■ ASSIGNMENT: Return verbatim all lines from the first one in the records to the line with "Program: Ansatz 0.2.0", both ends kept.

■ EXTRACTED DATA:
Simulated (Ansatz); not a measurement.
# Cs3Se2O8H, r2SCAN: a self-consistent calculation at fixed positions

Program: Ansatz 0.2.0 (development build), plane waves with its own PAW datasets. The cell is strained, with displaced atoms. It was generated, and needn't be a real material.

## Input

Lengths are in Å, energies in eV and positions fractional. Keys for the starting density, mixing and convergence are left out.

■ WRITTEN RESPONSE:
Simulated (Ansatz); not a measurement.
# Cs3Se2O8H, r2SCAN: a self-consistent calculation at fixed positions

Program: Ansatz 0.2.0 (development build), plane waves with its own PAW datasets. The cell is strained, with displaced atoms. It was generated, and needn't be a real material.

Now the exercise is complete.